== Extracted records ==
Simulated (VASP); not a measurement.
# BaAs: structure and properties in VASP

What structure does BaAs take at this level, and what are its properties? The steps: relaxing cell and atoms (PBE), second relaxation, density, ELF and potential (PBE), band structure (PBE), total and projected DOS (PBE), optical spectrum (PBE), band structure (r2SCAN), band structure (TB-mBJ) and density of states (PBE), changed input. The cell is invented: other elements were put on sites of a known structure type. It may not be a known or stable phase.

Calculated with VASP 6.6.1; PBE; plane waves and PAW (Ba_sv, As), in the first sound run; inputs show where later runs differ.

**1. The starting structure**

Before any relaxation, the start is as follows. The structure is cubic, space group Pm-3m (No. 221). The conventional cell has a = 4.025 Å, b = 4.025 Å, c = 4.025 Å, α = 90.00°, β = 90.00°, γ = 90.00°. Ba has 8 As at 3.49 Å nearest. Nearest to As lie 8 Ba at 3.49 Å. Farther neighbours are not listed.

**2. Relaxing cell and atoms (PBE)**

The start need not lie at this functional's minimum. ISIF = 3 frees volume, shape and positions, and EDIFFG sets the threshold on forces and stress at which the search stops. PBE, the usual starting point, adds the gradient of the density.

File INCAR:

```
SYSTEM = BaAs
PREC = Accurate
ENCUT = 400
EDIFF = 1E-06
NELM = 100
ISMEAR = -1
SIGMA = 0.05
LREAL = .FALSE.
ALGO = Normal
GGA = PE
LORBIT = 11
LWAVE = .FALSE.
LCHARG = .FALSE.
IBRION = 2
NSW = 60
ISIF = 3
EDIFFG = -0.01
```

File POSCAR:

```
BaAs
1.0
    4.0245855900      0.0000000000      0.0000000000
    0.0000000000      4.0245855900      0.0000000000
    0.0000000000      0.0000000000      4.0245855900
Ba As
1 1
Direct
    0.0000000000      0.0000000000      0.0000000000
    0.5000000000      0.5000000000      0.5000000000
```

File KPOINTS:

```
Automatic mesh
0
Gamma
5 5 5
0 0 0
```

== Work task ==
What you give back should be exactly the lines of the data above from the line with "and atoms (PBE)**" through the line with "The start need", both of those included, and nothing more.

== Written solution ==
**2. Relaxing cell and atoms (PBE)**

The start need not lie at this functional's minimum. ISIF = 3 frees volume, shape and positions, and EDIFFG sets the threshold on forces and stress at which the search stops. PBE, the usual starting point, adds the gradient of the density.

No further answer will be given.